• _Work order_
Out of the material that follows, write out exactly the lines from the line with "On the command" to the line with "Numbers of over", both ends included, and no others.

• _Record excerpts_
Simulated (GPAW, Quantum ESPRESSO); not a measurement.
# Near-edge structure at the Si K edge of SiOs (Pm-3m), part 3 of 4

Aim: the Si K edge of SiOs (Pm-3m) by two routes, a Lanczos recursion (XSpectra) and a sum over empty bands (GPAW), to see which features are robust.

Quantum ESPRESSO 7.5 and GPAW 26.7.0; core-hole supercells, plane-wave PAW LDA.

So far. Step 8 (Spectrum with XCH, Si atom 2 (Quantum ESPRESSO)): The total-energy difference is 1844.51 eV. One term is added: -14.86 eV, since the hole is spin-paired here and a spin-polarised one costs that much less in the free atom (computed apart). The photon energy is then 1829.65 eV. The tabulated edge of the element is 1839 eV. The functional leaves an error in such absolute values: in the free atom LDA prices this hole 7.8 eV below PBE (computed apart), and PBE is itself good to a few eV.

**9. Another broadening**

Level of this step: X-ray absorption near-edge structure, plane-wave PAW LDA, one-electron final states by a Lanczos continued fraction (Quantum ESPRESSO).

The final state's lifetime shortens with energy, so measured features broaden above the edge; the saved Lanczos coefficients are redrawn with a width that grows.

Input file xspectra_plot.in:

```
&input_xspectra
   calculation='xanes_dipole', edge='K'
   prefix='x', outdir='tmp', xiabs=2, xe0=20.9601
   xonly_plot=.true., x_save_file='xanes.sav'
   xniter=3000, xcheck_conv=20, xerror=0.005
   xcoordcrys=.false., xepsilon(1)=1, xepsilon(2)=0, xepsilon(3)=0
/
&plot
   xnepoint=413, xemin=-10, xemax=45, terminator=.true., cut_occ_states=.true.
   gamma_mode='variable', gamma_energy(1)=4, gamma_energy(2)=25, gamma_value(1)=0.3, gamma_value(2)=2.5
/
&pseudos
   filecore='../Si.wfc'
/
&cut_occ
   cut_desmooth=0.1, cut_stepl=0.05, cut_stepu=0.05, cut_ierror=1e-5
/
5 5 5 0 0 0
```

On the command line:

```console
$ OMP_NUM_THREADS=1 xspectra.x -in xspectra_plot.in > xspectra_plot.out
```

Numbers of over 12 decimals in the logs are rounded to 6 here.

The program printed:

• _Written reply_
On the command line:

```console
$ OMP_NUM_THREADS=1 xspectra.x -in xspectra_plot.in > xspectra_plot.out
```

Numbers of over 12 decimals in the logs are rounded to 6 here.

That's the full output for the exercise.